• [GIVEN DATA]
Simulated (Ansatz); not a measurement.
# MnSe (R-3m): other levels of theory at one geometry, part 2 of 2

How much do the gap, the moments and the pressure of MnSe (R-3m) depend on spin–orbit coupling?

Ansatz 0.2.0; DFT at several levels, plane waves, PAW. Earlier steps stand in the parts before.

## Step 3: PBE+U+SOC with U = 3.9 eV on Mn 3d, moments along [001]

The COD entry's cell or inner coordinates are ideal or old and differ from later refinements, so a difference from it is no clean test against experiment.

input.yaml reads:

• [ASSIGNED TASK] Every record above must be duplicated exactly.

• [SOLUTION]
Simulated (Ansatz); not a measurement.
# MnSe (R-3m): other levels of theory at one geometry, part 2 of 2

How much do the gap, the moments and the pressure of MnSe (R-3m) depend on spin–orbit coupling?

Ansatz 0.2.0; DFT at several levels, plane waves, PAW. Earlier steps stand in the parts before.

## Step 3: PBE+U+SOC with U = 3.9 eV on Mn 3d, moments along [001]

The COD entry's cell or inner coordinates are ideal or old and differ from later refinements, so a difference from it is no clean test against experiment.

input.yaml reads:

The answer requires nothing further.